### Work task
The listing below is to be copied in full, line by line.

### Data shown
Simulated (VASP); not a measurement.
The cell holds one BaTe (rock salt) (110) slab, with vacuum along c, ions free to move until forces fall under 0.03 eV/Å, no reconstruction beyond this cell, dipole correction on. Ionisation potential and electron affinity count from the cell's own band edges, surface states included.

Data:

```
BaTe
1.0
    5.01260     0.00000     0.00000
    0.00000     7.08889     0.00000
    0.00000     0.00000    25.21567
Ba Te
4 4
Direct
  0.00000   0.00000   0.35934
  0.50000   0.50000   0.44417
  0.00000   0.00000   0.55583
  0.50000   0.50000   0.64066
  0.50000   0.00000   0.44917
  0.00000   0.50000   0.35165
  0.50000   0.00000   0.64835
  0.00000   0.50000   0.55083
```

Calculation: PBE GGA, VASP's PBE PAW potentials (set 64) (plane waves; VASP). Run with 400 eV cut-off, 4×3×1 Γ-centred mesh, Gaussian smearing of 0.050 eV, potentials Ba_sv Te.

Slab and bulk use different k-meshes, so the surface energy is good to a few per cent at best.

### Exercise solution
Simulated (VASP); not a measurement.
The cell holds one BaTe (rock salt) (110) slab, with vacuum along c, ions free to move until forces fall under 0.03 eV/Å, no reconstruction beyond this cell, dipole correction on. Ionisation potential and electron affinity count from the cell's own band edges, surface states included.

Data:

```
BaTe
1.0
    5.01260     0.00000     0.00000
    0.00000     7.08889     0.00000
    0.00000     0.00000    25.21567
Ba Te
4 4
Direct
  0.00000   0.00000   0.35934
  0.50000   0.50000   0.44417
  0.00000   0.00000   0.55583
  0.50000   0.50000   0.64066
  0.50000   0.00000   0.44917
  0.00000   0.50000   0.35165
  0.50000   0.00000   0.64835
  0.00000   0.50000   0.55083
```

Calculation: PBE GGA, VASP's PBE PAW potentials (set 64) (plane waves; VASP). Run with 400 eV cut-off, 4×3×1 Γ-centred mesh, Gaussian smearing of 0.050 eV, potentials Ba_sv Te.

Slab and bulk use different k-meshes, so the surface energy is good to a few per cent at best.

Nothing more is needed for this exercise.